────────────────────
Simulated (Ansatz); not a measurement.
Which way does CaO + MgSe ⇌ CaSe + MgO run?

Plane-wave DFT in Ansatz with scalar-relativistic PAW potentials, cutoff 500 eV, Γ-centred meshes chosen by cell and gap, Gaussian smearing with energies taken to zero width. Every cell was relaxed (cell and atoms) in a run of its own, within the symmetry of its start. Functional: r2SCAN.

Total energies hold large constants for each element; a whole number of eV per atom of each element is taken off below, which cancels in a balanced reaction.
────────────────────

* Assignment *
Set down the complete listing once more, exactly as it stands above.

* Written response *
Simulated (Ansatz); not a measurement.
Which way does CaO + MgSe ⇌ CaSe + MgO run?

Plane-wave DFT in Ansatz with scalar-relativistic PAW potentials, cutoff 500 eV, Γ-centred meshes chosen by cell and gap, Gaussian smearing with energies taken to zero width. Every cell was relaxed (cell and atoms) in a run of its own, within the symmetry of its start. Functional: r2SCAN.

Total energies hold large constants for each element; a whole number of eV per atom of each element is taken off below, which cancels in a balanced reaction.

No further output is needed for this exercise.